───── Entries provided
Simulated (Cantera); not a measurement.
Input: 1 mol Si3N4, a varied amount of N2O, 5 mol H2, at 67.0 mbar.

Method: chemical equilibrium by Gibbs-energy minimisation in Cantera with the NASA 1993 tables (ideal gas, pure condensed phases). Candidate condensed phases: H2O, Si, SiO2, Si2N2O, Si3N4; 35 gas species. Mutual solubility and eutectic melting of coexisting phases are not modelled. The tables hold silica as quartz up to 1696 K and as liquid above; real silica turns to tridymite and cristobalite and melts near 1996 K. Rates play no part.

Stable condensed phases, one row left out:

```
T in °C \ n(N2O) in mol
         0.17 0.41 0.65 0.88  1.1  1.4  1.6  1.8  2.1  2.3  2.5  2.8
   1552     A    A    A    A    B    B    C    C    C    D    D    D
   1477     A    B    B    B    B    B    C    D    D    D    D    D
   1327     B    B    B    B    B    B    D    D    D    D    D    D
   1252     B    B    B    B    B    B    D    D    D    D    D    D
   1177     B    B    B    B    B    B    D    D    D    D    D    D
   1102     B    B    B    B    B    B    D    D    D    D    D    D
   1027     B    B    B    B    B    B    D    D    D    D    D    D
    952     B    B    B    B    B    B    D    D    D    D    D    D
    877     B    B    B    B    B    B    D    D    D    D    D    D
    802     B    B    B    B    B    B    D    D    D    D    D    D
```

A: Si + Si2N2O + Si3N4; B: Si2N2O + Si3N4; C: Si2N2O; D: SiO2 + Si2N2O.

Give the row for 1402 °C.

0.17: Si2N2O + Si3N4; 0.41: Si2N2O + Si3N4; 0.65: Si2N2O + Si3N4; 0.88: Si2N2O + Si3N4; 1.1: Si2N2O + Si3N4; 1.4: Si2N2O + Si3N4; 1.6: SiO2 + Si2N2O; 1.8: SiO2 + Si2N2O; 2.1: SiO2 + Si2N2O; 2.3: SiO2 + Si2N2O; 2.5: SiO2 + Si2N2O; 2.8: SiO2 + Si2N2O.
──────────

Assigned task
Set down exactly the lines from the start of the records to the line with "Give the row for 1402 °C.". Include that line, and add nothing more.

Task output
Simulated (Cantera); not a measurement.
Input: 1 mol Si3N4, a varied amount of N2O, 5 mol H2, at 67.0 mbar.

Method: chemical equilibrium by Gibbs-energy minimisation in Cantera with the NASA 1993 tables (ideal gas, pure condensed phases). Candidate condensed phases: H2O, Si, SiO2, Si2N2O, Si3N4; 35 gas species. Mutual solubility and eutectic melting of coexisting phases are not modelled. The tables hold silica as quartz up to 1696 K and as liquid above; real silica turns to tridymite and cristobalite and melts near 1996 K. Rates play no part.

Stable condensed phases, one row left out:

```
T in °C \ n(N2O) in mol
         0.17 0.41 0.65 0.88  1.1  1.4  1.6  1.8  2.1  2.3  2.5  2.8
   1552     A    A    A    A    B    B    C    C    C    D    D    D
   1477     A    B    B    B    B    B    C    D    D    D    D    D
   1327     B    B    B    B    B    B    D    D    D    D    D    D
   1252     B    B    B    B    B    B    D    D    D    D    D    D
   1177     B    B    B    B    B    B    D    D    D    D    D    D
   1102     B    B    B    B    B    B    D    D    D    D    D    D
   1027     B    B    B    B    B    B    D    D    D    D    D    D
    952     B    B    B    B    B    B    D    D    D    D    D    D
    877     B    B    B    B    B    B    D    D    D    D    D    D
    802     B    B    B    B    B    B    D    D    D    D    D    D
```

A: Si + Si2N2O + Si3N4; B: Si2N2O + Si3N4; C: Si2N2O; D: SiO2 + Si2N2O.

Give the row for 1402 °C.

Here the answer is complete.